Brief >>
Keeping each line intact, print the whole listing.

*** Opening of Supplied information ***
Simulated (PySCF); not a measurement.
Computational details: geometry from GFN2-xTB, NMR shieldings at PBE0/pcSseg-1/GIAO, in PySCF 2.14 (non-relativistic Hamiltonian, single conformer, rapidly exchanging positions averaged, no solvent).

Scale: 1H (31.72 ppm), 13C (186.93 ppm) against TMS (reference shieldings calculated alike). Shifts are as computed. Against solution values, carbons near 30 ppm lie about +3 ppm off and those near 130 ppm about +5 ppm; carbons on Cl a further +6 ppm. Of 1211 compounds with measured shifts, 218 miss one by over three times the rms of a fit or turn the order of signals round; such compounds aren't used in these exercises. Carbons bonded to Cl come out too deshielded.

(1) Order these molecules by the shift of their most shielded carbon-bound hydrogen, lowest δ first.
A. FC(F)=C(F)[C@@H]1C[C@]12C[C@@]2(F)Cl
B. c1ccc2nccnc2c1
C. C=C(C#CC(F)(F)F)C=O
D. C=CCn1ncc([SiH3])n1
*** Close of Supplied information ***

Reply >>
Simulated (PySCF); not a measurement.
Computational details: geometry from GFN2-xTB, NMR shieldings at PBE0/pcSseg-1/GIAO, in PySCF 2.14 (non-relativistic Hamiltonian, single conformer, rapidly exchanging positions averaged, no solvent).

Scale: 1H (31.72 ppm), 13C (186.93 ppm) against TMS (reference shieldings calculated alike). Shifts are as computed. Against solution values, carbons near 30 ppm lie about +3 ppm off and those near 130 ppm about +5 ppm; carbons on Cl a further +6 ppm. Of 1211 compounds with measured shifts, 218 miss one by over three times the rms of a fit or turn the order of signals round; such compounds aren't used in these exercises. Carbons bonded to Cl come out too deshielded.

(1) Order these molecules by the shift of their most shielded carbon-bound hydrogen, lowest δ first.
A. FC(F)=C(F)[C@@H]1C[C@]12C[C@@]2(F)Cl
B. c1ccc2nccnc2c1
C. C=C(C#CC(F)(F)F)C=O
D. C=CCn1ncc([SiH3])n1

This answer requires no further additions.